* _Assignment_
Leaving nothing out, print each line of the material exactly.

* _Listed records_
=====
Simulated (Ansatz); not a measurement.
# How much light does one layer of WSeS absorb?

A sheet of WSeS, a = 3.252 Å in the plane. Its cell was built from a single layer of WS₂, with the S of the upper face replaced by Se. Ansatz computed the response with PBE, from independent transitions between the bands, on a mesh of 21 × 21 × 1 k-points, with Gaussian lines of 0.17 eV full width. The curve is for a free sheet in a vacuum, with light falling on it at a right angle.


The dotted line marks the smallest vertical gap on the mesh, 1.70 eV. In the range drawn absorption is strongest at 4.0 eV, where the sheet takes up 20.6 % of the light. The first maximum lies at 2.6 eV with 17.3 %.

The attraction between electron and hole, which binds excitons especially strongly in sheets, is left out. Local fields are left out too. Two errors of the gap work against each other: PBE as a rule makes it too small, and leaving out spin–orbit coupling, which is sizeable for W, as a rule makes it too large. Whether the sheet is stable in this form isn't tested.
=====

* _Your response_
Simulated (Ansatz); not a measurement.
# How much light does one layer of WSeS absorb?

A sheet of WSeS, a = 3.252 Å in the plane. Its cell was built from a single layer of WS₂, with the S of the upper face replaced by Se. Ansatz computed the response with PBE, from independent transitions between the bands, on a mesh of 21 × 21 × 1 k-points, with Gaussian lines of 0.17 eV full width. The curve is for a free sheet in a vacuum, with light falling on it at a right angle.


The dotted line marks the smallest vertical gap on the mesh, 1.70 eV. In the range drawn absorption is strongest at 4.0 eV, where the sheet takes up 20.6 % of the light. The first maximum lies at 2.6 eV with 17.3 %.

The attraction between electron and hole, which binds excitons especially strongly in sheets, is left out. Local fields are left out too. Two errors of the gap work against each other: PBE as a rule makes it too small, and leaving out spin–orbit coupling, which is sizeable for W, as a rule makes it too large. Whether the sheet is stable in this form isn't tested.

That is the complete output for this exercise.